· · · ·

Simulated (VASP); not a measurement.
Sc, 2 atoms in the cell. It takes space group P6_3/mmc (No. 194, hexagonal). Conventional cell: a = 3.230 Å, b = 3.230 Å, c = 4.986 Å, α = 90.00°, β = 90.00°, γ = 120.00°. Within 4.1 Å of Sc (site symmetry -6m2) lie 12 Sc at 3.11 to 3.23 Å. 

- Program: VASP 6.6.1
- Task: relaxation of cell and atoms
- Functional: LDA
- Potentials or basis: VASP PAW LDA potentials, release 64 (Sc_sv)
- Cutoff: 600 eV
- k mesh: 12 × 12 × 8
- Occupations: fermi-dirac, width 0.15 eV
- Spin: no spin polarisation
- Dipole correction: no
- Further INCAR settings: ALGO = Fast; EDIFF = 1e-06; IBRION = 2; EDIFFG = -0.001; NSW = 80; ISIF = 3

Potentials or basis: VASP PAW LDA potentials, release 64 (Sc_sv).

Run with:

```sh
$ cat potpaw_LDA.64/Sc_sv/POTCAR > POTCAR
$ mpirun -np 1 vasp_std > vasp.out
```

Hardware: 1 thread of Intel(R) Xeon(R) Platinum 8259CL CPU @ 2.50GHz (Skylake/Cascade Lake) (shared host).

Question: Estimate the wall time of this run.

· · · ·

The lines above, from the start of the records through the one containing "- Functional: LDA", are to be printed exactly, and nothing else is to be included.

Simulated (VASP); not a measurement.
Sc, 2 atoms in the cell. It takes space group P6_3/mmc (No. 194, hexagonal). Conventional cell: a = 3.230 Å, b = 3.230 Å, c = 4.986 Å, α = 90.00°, β = 90.00°, γ = 120.00°. Within 4.1 Å of Sc (site symmetry -6m2) lie 12 Sc at 3.11 to 3.23 Å. 

- Program: VASP 6.6.1
- Task: relaxation of cell and atoms
- Functional: LDA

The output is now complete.